■ **ASSIGNED TASK**:
Exactly as written, print each of the entries.

● ● ● ●
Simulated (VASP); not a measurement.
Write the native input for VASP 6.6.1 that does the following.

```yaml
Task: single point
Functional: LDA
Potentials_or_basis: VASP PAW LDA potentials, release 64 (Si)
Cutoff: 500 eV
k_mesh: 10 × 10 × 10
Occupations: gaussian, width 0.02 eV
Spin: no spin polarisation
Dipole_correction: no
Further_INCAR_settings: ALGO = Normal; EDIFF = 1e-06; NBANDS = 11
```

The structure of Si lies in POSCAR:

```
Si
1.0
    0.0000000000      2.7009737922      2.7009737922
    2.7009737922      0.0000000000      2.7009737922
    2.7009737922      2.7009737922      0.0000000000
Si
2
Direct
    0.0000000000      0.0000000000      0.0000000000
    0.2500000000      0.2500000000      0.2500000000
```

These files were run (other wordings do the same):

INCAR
● ● ● ●

■ **TASK ANSWER**:
Simulated (VASP); not a measurement.
Write the native input for VASP 6.6.1 that does the following.

```yaml
Task: single point
Functional: LDA
Potentials_or_basis: VASP PAW LDA potentials, release 64 (Si)
Cutoff: 500 eV
k_mesh: 10 × 10 × 10
Occupations: gaussian, width 0.02 eV
Spin: no spin polarisation
Dipole_correction: no
Further_INCAR_settings: ALGO = Normal; EDIFF = 1e-06; NBANDS = 11
```

The structure of Si lies in POSCAR:

```
Si
1.0
    0.0000000000      2.7009737922      2.7009737922
    2.7009737922      0.0000000000      2.7009737922
    2.7009737922      2.7009737922      0.0000000000
Si
2
Direct
    0.0000000000      0.0000000000      0.0000000000
    0.2500000000      0.2500000000      0.2500000000
```

These files were run (other wordings do the same):

INCAR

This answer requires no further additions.